Action item:
What is needed here is a verbatim copy of the records that follow.

•••••
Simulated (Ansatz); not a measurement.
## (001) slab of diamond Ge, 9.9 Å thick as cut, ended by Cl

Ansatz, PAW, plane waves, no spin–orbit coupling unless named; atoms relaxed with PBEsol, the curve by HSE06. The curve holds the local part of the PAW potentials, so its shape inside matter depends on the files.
•••••

Response box:
Simulated (Ansatz); not a measurement.
## (001) slab of diamond Ge, 9.9 Å thick as cut, ended by Cl

Ansatz, PAW, plane waves, no spin–orbit coupling unless named; atoms relaxed with PBEsol, the curve by HSE06. The curve holds the local part of the PAW potentials, so its shape inside matter depends on the files.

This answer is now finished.